Assigned task — Transcribe each record exactly as it appears.

Information —
..........
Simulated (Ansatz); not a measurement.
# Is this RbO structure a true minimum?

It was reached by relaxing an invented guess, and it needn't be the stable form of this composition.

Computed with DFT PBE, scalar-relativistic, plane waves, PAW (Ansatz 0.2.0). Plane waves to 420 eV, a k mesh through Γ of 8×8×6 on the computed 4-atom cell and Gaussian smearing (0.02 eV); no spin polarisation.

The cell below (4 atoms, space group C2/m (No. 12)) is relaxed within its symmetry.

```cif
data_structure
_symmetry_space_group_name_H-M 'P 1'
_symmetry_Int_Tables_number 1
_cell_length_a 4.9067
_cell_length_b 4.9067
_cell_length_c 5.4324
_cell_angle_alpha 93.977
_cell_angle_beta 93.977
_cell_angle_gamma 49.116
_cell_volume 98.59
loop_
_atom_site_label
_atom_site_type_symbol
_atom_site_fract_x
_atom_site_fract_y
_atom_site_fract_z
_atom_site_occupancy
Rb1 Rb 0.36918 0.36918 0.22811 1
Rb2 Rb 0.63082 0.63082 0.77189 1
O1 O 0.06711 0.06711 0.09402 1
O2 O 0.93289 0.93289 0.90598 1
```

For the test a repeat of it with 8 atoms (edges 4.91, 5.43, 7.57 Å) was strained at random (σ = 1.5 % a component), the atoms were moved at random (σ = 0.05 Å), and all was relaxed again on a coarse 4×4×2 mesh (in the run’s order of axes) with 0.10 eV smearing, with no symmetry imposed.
..........

Task output —
Simulated (Ansatz); not a measurement.
# Is this RbO structure a true minimum?

It was reached by relaxing an invented guess, and it needn't be the stable form of this composition.

Computed with DFT PBE, scalar-relativistic, plane waves, PAW (Ansatz 0.2.0). Plane waves to 420 eV, a k mesh through Γ of 8×8×6 on the computed 4-atom cell and Gaussian smearing (0.02 eV); no spin polarisation.

The cell below (4 atoms, space group C2/m (No. 12)) is relaxed within its symmetry.

```cif
data_structure
_symmetry_space_group_name_H-M 'P 1'
_symmetry_Int_Tables_number 1
_cell_length_a 4.9067
_cell_length_b 4.9067
_cell_length_c 5.4324
_cell_angle_alpha 93.977
_cell_angle_beta 93.977
_cell_angle_gamma 49.116
_cell_volume 98.59
loop_
_atom_site_label
_atom_site_type_symbol
_atom_site_fract_x
_atom_site_fract_y
_atom_site_fract_z
_atom_site_occupancy
Rb1 Rb 0.36918 0.36918 0.22811 1
Rb2 Rb 0.63082 0.63082 0.77189 1
O1 O 0.06711 0.06711 0.09402 1
O2 O 0.93289 0.93289 0.90598 1
```

For the test a repeat of it with 8 atoms (edges 4.91, 5.43, 7.57 Å) was strained at random (σ = 1.5 % a component), the atoms were moved at random (σ = 0.05 Å), and all was relaxed again on a coarse 4×4×2 mesh (in the run’s order of axes) with 0.10 eV smearing, with no symmetry imposed.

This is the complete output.